WORK ORDER: When you reach the line containing "collinear spin |" in the entries below, start writing out each line exactly, and stop after the line containing "of this run.".

SOURCE DATA:
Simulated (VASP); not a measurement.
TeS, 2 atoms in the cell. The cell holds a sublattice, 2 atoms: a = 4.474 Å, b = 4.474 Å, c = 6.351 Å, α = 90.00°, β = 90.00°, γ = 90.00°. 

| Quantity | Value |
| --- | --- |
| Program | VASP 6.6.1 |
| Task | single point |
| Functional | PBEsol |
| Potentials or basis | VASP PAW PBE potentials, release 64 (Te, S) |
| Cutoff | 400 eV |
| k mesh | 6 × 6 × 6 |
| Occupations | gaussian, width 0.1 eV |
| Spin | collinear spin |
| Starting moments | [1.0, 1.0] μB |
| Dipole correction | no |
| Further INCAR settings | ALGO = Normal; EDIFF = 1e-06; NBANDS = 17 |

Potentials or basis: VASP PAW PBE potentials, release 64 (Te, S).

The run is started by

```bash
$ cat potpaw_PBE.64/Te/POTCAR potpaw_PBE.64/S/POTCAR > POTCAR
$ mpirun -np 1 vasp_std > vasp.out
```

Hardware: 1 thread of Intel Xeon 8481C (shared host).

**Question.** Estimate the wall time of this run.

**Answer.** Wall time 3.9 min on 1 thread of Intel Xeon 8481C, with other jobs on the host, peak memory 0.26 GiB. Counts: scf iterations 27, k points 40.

WRITTEN ANSWER:
| Spin | collinear spin |
| Starting moments | [1.0, 1.0] μB |
| Dipole correction | no |
| Further INCAR settings | ALGO = Normal; EDIFF = 1e-06; NBANDS = 17 |

Potentials or basis: VASP PAW PBE potentials, release 64 (Te, S).

The run is started by

```bash
$ cat potpaw_PBE.64/Te/POTCAR potpaw_PBE.64/S/POTCAR > POTCAR
$ mpirun -np 1 vasp_std > vasp.out
```

Hardware: 1 thread of Intel Xeon 8481C (shared host).

**Question.** Estimate the wall time of this run.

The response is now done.